[[ Supplied material, beginning ]]
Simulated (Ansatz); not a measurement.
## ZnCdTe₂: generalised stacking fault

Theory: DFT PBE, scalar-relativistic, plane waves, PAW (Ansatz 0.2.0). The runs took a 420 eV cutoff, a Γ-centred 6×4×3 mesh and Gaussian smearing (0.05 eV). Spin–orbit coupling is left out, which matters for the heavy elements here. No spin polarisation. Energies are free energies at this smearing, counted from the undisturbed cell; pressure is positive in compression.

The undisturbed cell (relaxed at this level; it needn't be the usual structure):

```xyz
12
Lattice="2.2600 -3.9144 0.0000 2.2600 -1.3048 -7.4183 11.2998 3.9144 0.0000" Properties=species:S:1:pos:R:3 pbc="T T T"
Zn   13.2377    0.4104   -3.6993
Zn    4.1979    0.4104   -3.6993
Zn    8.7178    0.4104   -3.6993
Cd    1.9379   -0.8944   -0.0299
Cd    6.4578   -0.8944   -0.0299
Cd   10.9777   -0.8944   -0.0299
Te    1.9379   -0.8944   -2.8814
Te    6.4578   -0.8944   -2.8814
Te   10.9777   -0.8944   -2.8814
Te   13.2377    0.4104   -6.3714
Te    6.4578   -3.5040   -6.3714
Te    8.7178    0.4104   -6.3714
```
[[ Supplied material, end ]]

Repeat this material verbatim.

Simulated (Ansatz); not a measurement.
## ZnCdTe₂: generalised stacking fault

Theory: DFT PBE, scalar-relativistic, plane waves, PAW (Ansatz 0.2.0). The runs took a 420 eV cutoff, a Γ-centred 6×4×3 mesh and Gaussian smearing (0.05 eV). Spin–orbit coupling is left out, which matters for the heavy elements here. No spin polarisation. Energies are free energies at this smearing, counted from the undisturbed cell; pressure is positive in compression.

The undisturbed cell (relaxed at this level; it needn't be the usual structure):

```xyz
12
Lattice="2.2600 -3.9144 0.0000 2.2600 -1.3048 -7.4183 11.2998 3.9144 0.0000" Properties=species:S:1:pos:R:3 pbc="T T T"
Zn   13.2377    0.4104   -3.6993
Zn    4.1979    0.4104   -3.6993
Zn    8.7178    0.4104   -3.6993
Cd    1.9379   -0.8944   -0.0299
Cd    6.4578   -0.8944   -0.0299
Cd   10.9777   -0.8944   -0.0299
Te    1.9379   -0.8944   -2.8814
Te    6.4578   -0.8944   -2.8814
Te   10.9777   -0.8944   -2.8814
Te   13.2377    0.4104   -6.3714
Te    6.4578   -3.5040   -6.3714
Te    8.7178    0.4104   -6.3714
```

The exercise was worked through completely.